==== Recorded information
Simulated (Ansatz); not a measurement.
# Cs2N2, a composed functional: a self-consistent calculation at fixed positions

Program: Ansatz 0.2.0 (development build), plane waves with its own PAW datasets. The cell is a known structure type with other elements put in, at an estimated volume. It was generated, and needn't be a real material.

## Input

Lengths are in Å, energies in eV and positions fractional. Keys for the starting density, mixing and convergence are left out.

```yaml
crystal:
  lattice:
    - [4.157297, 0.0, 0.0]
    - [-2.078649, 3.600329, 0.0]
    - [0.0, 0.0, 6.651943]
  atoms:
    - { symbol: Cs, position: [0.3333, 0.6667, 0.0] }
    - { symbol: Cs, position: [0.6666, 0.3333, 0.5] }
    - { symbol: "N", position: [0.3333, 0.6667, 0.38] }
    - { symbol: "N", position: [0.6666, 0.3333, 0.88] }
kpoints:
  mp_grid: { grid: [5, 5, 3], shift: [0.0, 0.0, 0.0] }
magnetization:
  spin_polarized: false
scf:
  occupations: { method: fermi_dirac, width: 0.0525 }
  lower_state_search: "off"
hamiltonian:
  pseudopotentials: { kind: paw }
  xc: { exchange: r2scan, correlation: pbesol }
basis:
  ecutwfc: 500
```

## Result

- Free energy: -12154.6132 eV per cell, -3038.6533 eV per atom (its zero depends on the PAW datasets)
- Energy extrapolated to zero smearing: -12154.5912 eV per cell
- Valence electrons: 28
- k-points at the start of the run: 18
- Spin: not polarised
========

## Assigned task
Above are the entries; give them back verbatim.

## Response
Simulated (Ansatz); not a measurement.
# Cs2N2, a composed functional: a self-consistent calculation at fixed positions

Program: Ansatz 0.2.0 (development build), plane waves with its own PAW datasets. The cell is a known structure type with other elements put in, at an estimated volume. It was generated, and needn't be a real material.

## Input

Lengths are in Å, energies in eV and positions fractional. Keys for the starting density, mixing and convergence are left out.

```yaml
crystal:
  lattice:
    - [4.157297, 0.0, 0.0]
    - [-2.078649, 3.600329, 0.0]
    - [0.0, 0.0, 6.651943]
  atoms:
    - { symbol: Cs, position: [0.3333, 0.6667, 0.0] }
    - { symbol: Cs, position: [0.6666, 0.3333, 0.5] }
    - { symbol: "N", position: [0.3333, 0.6667, 0.38] }
    - { symbol: "N", position: [0.6666, 0.3333, 0.88] }
kpoints:
  mp_grid: { grid: [5, 5, 3], shift: [0.0, 0.0, 0.0] }
magnetization:
  spin_polarized: false
scf:
  occupations: { method: fermi_dirac, width: 0.0525 }
  lower_state_search: "off"
hamiltonian:
  pseudopotentials: { kind: paw }
  xc: { exchange: r2scan, correlation: pbesol }
basis:
  ecutwfc: 500
```

## Result

- Free energy: -12154.6132 eV per cell, -3038.6533 eV per atom (its zero depends on the PAW datasets)
- Energy extrapolated to zero smearing: -12154.5912 eV per cell
- Valence electrons: 28
- k-points at the start of the run: 18
- Spin: not polarised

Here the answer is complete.